§ **ENTRIES PROVIDED**
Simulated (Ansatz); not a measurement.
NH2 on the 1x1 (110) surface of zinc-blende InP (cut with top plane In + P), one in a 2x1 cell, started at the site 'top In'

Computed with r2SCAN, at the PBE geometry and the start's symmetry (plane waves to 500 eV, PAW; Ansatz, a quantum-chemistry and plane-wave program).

§ **WORK REQUEST**
Return every line of the material above exactly.

§ **WORKED SOLUTION**
Simulated (Ansatz); not a measurement.
NH2 on the 1x1 (110) surface of zinc-blende InP (cut with top plane In + P), one in a 2x1 cell, started at the site 'top In'

Computed with r2SCAN, at the PBE geometry and the start's symmetry (plane waves to 500 eV, PAW; Ansatz, a quantum-chemistry and plane-wave program).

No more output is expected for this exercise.